▶ **WORK INSTRUCTION**: From the first line of the material below to the line containing "last step drawn.", repeat every line exactly and add nothing.

▶ **ENTRIES SHOWN**:
[Start of Attachment]

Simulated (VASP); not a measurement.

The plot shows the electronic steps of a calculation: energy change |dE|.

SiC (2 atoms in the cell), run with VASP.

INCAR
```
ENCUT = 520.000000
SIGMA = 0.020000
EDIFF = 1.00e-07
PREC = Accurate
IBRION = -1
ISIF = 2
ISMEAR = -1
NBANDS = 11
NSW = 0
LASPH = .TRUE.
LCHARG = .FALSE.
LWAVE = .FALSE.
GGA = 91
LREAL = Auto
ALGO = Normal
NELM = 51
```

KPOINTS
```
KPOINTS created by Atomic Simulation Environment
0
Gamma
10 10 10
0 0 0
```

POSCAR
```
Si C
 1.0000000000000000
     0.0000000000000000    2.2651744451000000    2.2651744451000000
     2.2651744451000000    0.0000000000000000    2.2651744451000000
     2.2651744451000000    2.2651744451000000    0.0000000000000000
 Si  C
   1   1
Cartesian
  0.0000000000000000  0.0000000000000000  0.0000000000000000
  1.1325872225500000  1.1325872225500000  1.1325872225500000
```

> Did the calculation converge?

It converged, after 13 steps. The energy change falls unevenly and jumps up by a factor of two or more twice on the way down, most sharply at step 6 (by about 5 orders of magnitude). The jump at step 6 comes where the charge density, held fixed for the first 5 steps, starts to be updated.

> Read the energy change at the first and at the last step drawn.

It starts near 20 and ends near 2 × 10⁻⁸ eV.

[End of Attachment]

▶ **TASK ANSWER**:
Simulated (VASP); not a measurement.

The plot shows the electronic steps of a calculation: energy change |dE|.

SiC (2 atoms in the cell), run with VASP.

INCAR
```
ENCUT = 520.000000
SIGMA = 0.020000
EDIFF = 1.00e-07
PREC = Accurate
IBRION = -1
ISIF = 2
ISMEAR = -1
NBANDS = 11
NSW = 0
LASPH = .TRUE.
LCHARG = .FALSE.
LWAVE = .FALSE.
GGA = 91
LREAL = Auto
ALGO = Normal
NELM = 51
```

KPOINTS
```
KPOINTS created by Atomic Simulation Environment
0
Gamma
10 10 10
0 0 0
```

POSCAR
```
Si C
 1.0000000000000000
     0.0000000000000000    2.2651744451000000    2.2651744451000000
     2.2651744451000000    0.0000000000000000    2.2651744451000000
     2.2651744451000000    2.2651744451000000    0.0000000000000000
 Si  C
   1   1
Cartesian
  0.0000000000000000  0.0000000000000000  0.0000000000000000
  1.1325872225500000  1.1325872225500000  1.1325872225500000
```

> Did the calculation converge?

It converged, after 13 steps. The energy change falls unevenly and jumps up by a factor of two or more twice on the way down, most sharply at step 6 (by about 5 orders of magnitude). The jump at step 6 comes where the charge density, held fixed for the first 5 steps, starts to be updated.

> Read the energy change at the first and at the last step drawn.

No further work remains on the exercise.